--------------------

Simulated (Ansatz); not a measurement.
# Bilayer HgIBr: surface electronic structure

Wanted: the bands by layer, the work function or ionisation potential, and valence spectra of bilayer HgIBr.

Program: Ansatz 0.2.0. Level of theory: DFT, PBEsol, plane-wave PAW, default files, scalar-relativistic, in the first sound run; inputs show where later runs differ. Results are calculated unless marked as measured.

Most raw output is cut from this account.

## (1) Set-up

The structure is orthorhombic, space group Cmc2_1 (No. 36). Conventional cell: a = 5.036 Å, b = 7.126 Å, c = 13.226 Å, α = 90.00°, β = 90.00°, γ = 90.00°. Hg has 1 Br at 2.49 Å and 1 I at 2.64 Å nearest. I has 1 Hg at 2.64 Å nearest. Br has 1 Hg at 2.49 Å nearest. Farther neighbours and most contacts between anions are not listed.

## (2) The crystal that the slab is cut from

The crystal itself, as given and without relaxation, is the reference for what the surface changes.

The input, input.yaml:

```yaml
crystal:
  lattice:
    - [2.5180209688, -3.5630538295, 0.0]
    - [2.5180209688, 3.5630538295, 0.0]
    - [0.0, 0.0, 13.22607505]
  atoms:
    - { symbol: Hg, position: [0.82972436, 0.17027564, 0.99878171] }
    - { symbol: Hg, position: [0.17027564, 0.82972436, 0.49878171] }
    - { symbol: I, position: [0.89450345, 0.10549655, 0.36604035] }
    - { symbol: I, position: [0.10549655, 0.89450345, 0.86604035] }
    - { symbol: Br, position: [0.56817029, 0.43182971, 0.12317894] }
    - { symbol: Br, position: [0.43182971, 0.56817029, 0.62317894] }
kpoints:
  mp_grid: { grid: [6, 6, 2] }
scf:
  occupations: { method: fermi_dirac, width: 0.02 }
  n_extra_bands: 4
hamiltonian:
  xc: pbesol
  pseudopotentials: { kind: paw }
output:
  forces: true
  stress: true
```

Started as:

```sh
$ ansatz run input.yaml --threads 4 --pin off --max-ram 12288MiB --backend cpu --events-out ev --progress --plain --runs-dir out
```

--------------------

> Action item
From the first line of the listing above through the line that contains "Program: Ansatz 0.2.0.", retype every line exactly, and write nothing else.

> Your solution
Simulated (Ansatz); not a measurement.
# Bilayer HgIBr: surface electronic structure

Wanted: the bands by layer, the work function or ionisation potential, and valence spectra of bilayer HgIBr.

Program: Ansatz 0.2.0. Level of theory: DFT, PBEsol, plane-wave PAW, default files, scalar-relativistic, in the first sound run; inputs show where later runs differ. Results are calculated unless marked as measured.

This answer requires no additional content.